> Data provided
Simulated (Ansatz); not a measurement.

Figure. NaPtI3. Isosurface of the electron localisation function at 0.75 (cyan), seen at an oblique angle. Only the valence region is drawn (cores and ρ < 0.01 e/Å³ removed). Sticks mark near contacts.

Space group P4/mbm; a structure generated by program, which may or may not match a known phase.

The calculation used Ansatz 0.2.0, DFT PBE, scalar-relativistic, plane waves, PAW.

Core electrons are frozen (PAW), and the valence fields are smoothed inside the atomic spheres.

> Brief
Go through the entries above and restate each one exactly.

> Result
Simulated (Ansatz); not a measurement.

Figure. NaPtI3. Isosurface of the electron localisation function at 0.75 (cyan), seen at an oblique angle. Only the valence region is drawn (cores and ρ < 0.01 e/Å³ removed). Sticks mark near contacts.

Space group P4/mbm; a structure generated by program, which may or may not match a known phase.

The calculation used Ansatz 0.2.0, DFT PBE, scalar-relativistic, plane waves, PAW.

Core electrons are frozen (PAW), and the valence fields are smoothed inside the atomic spheres.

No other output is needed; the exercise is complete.